> **Brief**
Exactly the lines from the start of the data through the line containing "Base settings: basis.ecutwfc" should be output, with both ends kept and nothing added.

> **Information provided**
┄┄┄┄┄┄┄┄┄┄┄┄┄┄┄┄┄┄┄┄

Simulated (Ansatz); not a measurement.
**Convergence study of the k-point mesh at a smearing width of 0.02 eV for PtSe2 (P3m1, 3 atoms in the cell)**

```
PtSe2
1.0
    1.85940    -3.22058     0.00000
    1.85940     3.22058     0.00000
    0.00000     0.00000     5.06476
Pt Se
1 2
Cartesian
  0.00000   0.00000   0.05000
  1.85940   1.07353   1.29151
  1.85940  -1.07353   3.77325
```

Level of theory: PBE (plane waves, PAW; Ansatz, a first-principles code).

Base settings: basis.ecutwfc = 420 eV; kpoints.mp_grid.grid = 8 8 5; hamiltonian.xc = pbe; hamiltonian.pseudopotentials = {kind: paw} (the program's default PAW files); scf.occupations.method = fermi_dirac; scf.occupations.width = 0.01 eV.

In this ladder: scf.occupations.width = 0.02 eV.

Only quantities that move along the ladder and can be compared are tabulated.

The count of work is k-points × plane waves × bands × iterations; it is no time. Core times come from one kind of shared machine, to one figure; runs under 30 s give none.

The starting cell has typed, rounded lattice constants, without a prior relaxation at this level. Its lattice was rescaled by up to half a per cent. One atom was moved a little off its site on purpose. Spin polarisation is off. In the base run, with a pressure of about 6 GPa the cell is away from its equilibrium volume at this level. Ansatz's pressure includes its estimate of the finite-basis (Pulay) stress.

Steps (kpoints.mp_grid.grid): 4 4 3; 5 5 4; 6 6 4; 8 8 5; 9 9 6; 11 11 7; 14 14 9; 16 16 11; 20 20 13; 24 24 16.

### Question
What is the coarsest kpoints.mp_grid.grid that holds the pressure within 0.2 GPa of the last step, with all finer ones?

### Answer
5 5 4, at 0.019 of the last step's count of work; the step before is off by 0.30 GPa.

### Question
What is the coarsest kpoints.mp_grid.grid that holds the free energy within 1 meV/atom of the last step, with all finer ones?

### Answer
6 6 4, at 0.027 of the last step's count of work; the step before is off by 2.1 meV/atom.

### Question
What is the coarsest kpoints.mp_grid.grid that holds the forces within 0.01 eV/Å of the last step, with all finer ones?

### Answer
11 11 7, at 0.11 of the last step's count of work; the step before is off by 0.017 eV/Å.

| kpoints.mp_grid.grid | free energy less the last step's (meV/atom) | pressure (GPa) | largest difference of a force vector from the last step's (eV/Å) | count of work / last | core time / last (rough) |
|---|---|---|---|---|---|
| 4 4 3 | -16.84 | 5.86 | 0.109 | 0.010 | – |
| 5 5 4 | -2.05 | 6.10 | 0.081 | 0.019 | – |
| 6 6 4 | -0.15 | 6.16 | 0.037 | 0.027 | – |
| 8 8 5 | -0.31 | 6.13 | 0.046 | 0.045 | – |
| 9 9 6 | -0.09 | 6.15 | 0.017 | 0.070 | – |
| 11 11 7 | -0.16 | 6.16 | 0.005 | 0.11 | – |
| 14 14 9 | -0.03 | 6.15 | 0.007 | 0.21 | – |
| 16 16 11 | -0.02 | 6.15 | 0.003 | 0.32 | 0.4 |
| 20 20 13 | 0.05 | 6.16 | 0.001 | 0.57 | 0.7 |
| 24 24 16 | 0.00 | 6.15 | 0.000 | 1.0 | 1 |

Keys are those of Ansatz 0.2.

┄┄┄┄┄┄┄┄┄┄┄┄┄┄┄┄┄┄┄┄

> **Solution**
Simulated (Ansatz); not a measurement.
**Convergence study of the k-point mesh at a smearing width of 0.02 eV for PtSe2 (P3m1, 3 atoms in the cell)**

```
PtSe2
1.0
    1.85940    -3.22058     0.00000
    1.85940     3.22058     0.00000
    0.00000     0.00000     5.06476
Pt Se
1 2
Cartesian
  0.00000   0.00000   0.05000
  1.85940   1.07353   1.29151
  1.85940  -1.07353   3.77325
```

Level of theory: PBE (plane waves, PAW; Ansatz, a first-principles code).

Base settings: basis.ecutwfc = 420 eV; kpoints.mp_grid.grid = 8 8 5; hamiltonian.xc = pbe; hamiltonian.pseudopotentials = {kind: paw} (the program's default PAW files); scf.occupations.method = fermi_dirac; scf.occupations.width = 0.01 eV.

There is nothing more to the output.